● **INFORMATION PROVIDED**:
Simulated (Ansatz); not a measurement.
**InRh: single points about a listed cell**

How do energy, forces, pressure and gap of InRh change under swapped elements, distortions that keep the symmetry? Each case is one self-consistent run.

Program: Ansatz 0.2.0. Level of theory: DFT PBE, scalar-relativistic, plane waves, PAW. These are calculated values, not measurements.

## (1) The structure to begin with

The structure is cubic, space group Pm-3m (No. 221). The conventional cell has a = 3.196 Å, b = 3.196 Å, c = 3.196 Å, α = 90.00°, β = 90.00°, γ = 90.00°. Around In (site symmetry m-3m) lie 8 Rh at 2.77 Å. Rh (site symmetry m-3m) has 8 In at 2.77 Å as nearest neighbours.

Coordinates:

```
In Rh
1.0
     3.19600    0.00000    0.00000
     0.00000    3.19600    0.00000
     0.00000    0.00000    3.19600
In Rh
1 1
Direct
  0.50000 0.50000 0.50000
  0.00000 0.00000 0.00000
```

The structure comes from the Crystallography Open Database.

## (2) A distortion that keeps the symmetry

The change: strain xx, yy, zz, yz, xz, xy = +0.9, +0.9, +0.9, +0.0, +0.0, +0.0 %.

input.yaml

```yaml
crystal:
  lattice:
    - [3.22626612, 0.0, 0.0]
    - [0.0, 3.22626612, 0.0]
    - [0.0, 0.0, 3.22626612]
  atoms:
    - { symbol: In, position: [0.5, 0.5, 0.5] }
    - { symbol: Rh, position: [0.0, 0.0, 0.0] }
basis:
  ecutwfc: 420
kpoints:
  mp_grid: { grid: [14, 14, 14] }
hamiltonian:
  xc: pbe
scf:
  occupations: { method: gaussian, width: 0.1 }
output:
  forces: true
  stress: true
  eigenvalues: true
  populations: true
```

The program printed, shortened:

● **WORK ORDER**:
Set down, word for word, each line from the top of the records above through the line with "## (1) The structure to begin with".

● **EXERCISE OUTPUT**:
Simulated (Ansatz); not a measurement.
**InRh: single points about a listed cell**

How do energy, forces, pressure and gap of InRh change under swapped elements, distortions that keep the symmetry? Each case is one self-consistent run.

Program: Ansatz 0.2.0. Level of theory: DFT PBE, scalar-relativistic, plane waves, PAW. These are calculated values, not measurements.

## (1) The structure to begin with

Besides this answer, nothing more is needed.